Activity
Print exactly those lines that run from the beginning of the data to the line bearing "MgRh. (a) valence", inclusive.

Data supplied

• • • •

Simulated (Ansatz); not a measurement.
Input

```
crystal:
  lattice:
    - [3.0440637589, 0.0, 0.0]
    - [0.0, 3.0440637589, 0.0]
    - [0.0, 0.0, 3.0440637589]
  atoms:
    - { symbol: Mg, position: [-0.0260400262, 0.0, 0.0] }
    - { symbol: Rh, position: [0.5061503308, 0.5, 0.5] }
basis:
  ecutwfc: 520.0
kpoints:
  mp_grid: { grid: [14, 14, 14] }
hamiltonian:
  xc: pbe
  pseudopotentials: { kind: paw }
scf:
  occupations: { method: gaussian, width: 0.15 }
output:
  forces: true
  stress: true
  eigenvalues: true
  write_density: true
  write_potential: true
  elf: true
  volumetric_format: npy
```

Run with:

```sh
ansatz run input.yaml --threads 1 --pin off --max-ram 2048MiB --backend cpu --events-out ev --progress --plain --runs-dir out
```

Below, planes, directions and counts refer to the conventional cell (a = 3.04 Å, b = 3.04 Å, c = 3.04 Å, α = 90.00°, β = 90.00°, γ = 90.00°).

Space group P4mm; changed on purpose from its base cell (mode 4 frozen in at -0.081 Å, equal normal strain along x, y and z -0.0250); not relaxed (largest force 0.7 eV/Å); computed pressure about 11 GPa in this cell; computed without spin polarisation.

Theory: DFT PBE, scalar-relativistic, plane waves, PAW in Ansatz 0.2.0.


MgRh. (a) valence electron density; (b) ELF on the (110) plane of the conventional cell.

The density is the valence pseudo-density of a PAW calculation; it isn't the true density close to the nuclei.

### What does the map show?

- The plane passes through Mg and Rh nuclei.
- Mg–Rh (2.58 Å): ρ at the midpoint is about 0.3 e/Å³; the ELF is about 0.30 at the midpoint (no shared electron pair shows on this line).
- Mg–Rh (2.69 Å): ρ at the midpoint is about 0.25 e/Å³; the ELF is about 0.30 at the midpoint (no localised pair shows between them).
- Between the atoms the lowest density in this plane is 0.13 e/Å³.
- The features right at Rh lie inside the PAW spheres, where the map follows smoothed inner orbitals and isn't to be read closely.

• • • •

Answer space
Simulated (Ansatz); not a measurement.
Input

```
crystal:
  lattice:
    - [3.0440637589, 0.0, 0.0]
    - [0.0, 3.0440637589, 0.0]
    - [0.0, 0.0, 3.0440637589]
  atoms:
    - { symbol: Mg, position: [-0.0260400262, 0.0, 0.0] }
    - { symbol: Rh, position: [0.5061503308, 0.5, 0.5] }
basis:
  ecutwfc: 520.0
kpoints:
  mp_grid: { grid: [14, 14, 14] }
hamiltonian:
  xc: pbe
  pseudopotentials: { kind: paw }
scf:
  occupations: { method: gaussian, width: 0.15 }
output:
  forces: true
  stress: true
  eigenvalues: true
  write_density: true
  write_potential: true
  elf: true
  volumetric_format: npy
```

Run with:

```sh
ansatz run input.yaml --threads 1 --pin off --max-ram 2048MiB --backend cpu --events-out ev --progress --plain --runs-dir out
```

Below, planes, directions and counts refer to the conventional cell (a = 3.04 Å, b = 3.04 Å, c = 3.04 Å, α = 90.00°, β = 90.00°, γ = 90.00°).

Space group P4mm; changed on purpose from its base cell (mode 4 frozen in at -0.081 Å, equal normal strain along x, y and z -0.0250); not relaxed (largest force 0.7 eV/Å); computed pressure about 11 GPa in this cell; computed without spin polarisation.

Theory: DFT PBE, scalar-relativistic, plane waves, PAW in Ansatz 0.2.0.


MgRh. (a) valence electron density; (b) ELF on the (110) plane of the conventional cell.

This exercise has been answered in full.